▶ Work request: The data must be returned in full and exactly as given.

▶ Dataset records:
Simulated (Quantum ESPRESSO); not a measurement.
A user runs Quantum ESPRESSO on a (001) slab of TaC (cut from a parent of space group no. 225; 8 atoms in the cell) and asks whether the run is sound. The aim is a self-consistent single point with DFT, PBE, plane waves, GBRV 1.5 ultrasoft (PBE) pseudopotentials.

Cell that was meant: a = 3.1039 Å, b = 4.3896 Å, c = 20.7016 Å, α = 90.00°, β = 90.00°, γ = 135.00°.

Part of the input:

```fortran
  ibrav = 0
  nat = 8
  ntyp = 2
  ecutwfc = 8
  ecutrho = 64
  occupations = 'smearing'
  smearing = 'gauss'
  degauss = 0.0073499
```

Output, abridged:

▶ Written answer:
Simulated (Quantum ESPRESSO); not a measurement.
A user runs Quantum ESPRESSO on a (001) slab of TaC (cut from a parent of space group no. 225; 8 atoms in the cell) and asks whether the run is sound. The aim is a self-consistent single point with DFT, PBE, plane waves, GBRV 1.5 ultrasoft (PBE) pseudopotentials.

Cell that was meant: a = 3.1039 Å, b = 4.3896 Å, c = 20.7016 Å, α = 90.00°, β = 90.00°, γ = 135.00°.

Part of the input:

```fortran
  ibrav = 0
  nat = 8
  ntyp = 2
  ecutwfc = 8
  ecutrho = 64
  occupations = 'smearing'
  smearing = 'gauss'
  degauss = 0.0073499
```

Output, abridged:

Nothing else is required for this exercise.